Print the listing again exactly, leaving nothing out.

====================

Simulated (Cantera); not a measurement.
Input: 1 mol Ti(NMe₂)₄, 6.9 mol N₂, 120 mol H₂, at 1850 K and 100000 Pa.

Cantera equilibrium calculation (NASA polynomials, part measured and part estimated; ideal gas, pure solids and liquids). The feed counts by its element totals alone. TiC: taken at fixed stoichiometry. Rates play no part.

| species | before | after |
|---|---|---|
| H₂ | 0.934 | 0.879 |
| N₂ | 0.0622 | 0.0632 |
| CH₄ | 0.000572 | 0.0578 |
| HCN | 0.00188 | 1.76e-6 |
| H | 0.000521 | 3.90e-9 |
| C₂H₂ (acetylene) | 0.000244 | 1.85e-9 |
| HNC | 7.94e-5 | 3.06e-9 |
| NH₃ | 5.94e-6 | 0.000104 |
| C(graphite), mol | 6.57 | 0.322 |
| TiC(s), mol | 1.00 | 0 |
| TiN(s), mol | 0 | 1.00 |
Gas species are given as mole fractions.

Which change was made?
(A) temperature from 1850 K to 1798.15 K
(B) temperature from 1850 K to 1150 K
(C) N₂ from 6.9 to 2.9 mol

====================

• [PROBLEM SOLUTION]
Simulated (Cantera); not a measurement.
Input: 1 mol Ti(NMe₂)₄, 6.9 mol N₂, 120 mol H₂, at 1850 K and 100000 Pa.

Cantera equilibrium calculation (NASA polynomials, part measured and part estimated; ideal gas, pure solids and liquids). The feed counts by its element totals alone. TiC: taken at fixed stoichiometry. Rates play no part.

| species | before | after |
|---|---|---|
| H₂ | 0.934 | 0.879 |
| N₂ | 0.0622 | 0.0632 |
| CH₄ | 0.000572 | 0.0578 |
| HCN | 0.00188 | 1.76e-6 |
| H | 0.000521 | 3.90e-9 |
| C₂H₂ (acetylene) | 0.000244 | 1.85e-9 |
| HNC | 7.94e-5 | 3.06e-9 |
| NH₃ | 5.94e-6 | 0.000104 |
| C(graphite), mol | 6.57 | 0.322 |
| TiC(s), mol | 1.00 | 0 |
| TiN(s), mol | 0 | 1.00 |
Gas species are given as mole fractions.

Which change was made?
(A) temperature from 1850 K to 1798.15 K
(B) temperature from 1850 K to 1150 K
(C) N₂ from 6.9 to 2.9 mol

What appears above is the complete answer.